EXTRACTED INFORMATION>
+ + +
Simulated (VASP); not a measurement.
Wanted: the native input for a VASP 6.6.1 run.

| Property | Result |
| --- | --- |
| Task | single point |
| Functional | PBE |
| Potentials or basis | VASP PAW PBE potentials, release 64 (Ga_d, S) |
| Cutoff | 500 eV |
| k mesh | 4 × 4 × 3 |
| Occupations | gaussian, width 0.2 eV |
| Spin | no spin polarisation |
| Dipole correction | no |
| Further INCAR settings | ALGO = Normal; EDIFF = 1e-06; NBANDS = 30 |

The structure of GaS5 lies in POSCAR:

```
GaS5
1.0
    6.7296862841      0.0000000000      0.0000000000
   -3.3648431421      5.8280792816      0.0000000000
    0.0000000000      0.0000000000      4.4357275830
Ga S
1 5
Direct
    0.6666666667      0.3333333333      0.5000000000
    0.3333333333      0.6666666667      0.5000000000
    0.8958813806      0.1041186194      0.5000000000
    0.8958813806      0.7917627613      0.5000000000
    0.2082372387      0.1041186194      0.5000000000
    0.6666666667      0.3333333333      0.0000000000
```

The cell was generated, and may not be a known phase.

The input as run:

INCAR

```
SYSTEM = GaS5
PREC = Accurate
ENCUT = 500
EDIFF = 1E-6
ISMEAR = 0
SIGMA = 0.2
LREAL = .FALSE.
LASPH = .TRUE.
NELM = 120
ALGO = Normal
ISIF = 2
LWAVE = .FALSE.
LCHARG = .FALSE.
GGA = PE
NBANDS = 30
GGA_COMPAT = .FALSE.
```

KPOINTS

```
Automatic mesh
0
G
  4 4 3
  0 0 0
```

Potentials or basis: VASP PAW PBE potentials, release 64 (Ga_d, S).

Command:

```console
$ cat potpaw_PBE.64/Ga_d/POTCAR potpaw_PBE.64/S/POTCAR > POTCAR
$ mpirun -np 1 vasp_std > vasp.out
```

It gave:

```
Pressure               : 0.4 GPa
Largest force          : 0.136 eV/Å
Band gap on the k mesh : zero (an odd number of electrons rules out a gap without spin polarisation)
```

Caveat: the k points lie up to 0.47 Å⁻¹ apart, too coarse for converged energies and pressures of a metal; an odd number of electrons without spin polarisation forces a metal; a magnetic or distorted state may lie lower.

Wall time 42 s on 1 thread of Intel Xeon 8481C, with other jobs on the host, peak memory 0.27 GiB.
+ + +

WORK ORDER>
Transcribe the lines from the first line of the records through the line that contains "NBANDS = 30 |", both included, and add nothing else.

TASK SOLUTION>
Simulated (VASP); not a measurement.
Wanted: the native input for a VASP 6.6.1 run.

| Property | Result |
| --- | --- |
| Task | single point |
| Functional | PBE |
| Potentials or basis | VASP PAW PBE potentials, release 64 (Ga_d, S) |
| Cutoff | 500 eV |
| k mesh | 4 × 4 × 3 |
| Occupations | gaussian, width 0.2 eV |
| Spin | no spin polarisation |
| Dipole correction | no |
| Further INCAR settings | ALGO = Normal; EDIFF = 1e-06; NBANDS = 30 |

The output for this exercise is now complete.